[REQUIRED ACTION]:
Word for word, transcribe the data below from the line with "# Unfolded bands of Cs₂Pt" to the line with "Levels that hold", keeping both of those lines.

────────────────────────────────────────

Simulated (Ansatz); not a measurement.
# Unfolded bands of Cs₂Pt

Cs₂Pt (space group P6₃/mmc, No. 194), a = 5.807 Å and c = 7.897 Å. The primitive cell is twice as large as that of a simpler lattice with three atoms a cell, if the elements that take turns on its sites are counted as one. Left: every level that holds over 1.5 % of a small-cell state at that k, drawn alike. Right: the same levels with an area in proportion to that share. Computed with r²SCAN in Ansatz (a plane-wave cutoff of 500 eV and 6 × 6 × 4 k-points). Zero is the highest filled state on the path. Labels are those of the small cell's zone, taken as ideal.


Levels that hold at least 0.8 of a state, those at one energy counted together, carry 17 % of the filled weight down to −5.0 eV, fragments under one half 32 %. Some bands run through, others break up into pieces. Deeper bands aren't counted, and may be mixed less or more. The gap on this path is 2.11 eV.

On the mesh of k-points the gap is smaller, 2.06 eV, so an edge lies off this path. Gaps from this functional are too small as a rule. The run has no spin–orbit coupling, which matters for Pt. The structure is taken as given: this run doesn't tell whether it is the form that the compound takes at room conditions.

────────────────────────────────────────

[ANSWER SPACE]:
# Unfolded bands of Cs₂Pt

Cs₂Pt (space group P6₃/mmc, No. 194), a = 5.807 Å and c = 7.897 Å. The primitive cell is twice as large as that of a simpler lattice with three atoms a cell, if the elements that take turns on its sites are counted as one. Left: every level that holds over 1.5 % of a small-cell state at that k, drawn alike. Right: the same levels with an area in proportion to that share. Computed with r²SCAN in Ansatz (a plane-wave cutoff of 500 eV and 6 × 6 × 4 k-points). Zero is the highest filled state on the path. Labels are those of the small cell's zone, taken as ideal.


Levels that hold at least 0.8 of a state, those at one energy counted together, carry 17 % of the filled weight down to −5.0 eV, fragments under one half 32 %. Some bands run through, others break up into pieces. Deeper bands aren't counted, and may be mixed less or more. The gap on this path is 2.11 eV.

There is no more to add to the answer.